**Work item**
Your response should be every line of the data, written out exactly.

==== Data extracts
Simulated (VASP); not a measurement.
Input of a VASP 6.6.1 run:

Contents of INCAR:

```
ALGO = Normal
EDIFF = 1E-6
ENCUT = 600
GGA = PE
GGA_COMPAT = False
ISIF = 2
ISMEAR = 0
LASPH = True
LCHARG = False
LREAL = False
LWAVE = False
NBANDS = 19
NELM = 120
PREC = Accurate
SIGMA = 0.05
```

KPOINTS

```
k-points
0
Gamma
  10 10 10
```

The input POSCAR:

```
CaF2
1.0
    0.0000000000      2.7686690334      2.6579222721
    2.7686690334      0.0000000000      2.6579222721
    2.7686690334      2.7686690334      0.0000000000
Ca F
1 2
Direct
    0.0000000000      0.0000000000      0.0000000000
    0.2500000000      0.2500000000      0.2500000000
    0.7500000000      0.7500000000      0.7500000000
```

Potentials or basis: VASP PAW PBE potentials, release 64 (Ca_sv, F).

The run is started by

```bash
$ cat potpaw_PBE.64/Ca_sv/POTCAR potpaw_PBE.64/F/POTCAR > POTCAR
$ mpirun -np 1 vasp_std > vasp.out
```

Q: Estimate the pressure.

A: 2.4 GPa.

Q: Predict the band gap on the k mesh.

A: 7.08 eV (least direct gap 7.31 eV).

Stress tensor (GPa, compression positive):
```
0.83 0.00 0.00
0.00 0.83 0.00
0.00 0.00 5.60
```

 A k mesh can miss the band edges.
========

**Response**
Simulated (VASP); not a measurement.
Input of a VASP 6.6.1 run:

Contents of INCAR:

```
ALGO = Normal
EDIFF = 1E-6
ENCUT = 600
GGA = PE
GGA_COMPAT = False
ISIF = 2
ISMEAR = 0
LASPH = True
LCHARG = False
LREAL = False
LWAVE = False
NBANDS = 19
NELM = 120
PREC = Accurate
SIGMA = 0.05
```

KPOINTS

```
k-points
0
Gamma
  10 10 10
```

The input POSCAR:

```
CaF2
1.0
    0.0000000000      2.7686690334      2.6579222721
    2.7686690334      0.0000000000      2.6579222721
    2.7686690334      2.7686690334      0.0000000000
Ca F
1 2
Direct
    0.0000000000      0.0000000000      0.0000000000
    0.2500000000      0.2500000000      0.2500000000
    0.7500000000      0.7500000000      0.7500000000
```

Potentials or basis: VASP PAW PBE potentials, release 64 (Ca_sv, F).

The run is started by

```bash
$ cat potpaw_PBE.64/Ca_sv/POTCAR potpaw_PBE.64/F/POTCAR > POTCAR
$ mpirun -np 1 vasp_std > vasp.out
```

Q: Estimate the pressure.

A: 2.4 GPa.

Q: Predict the band gap on the k mesh.

A: 7.08 eV (least direct gap 7.31 eV).

Stress tensor (GPa, compression positive):
```
0.83 0.00 0.00
0.00 0.83 0.00
0.00 0.00 5.60
```

 A k mesh can miss the band edges.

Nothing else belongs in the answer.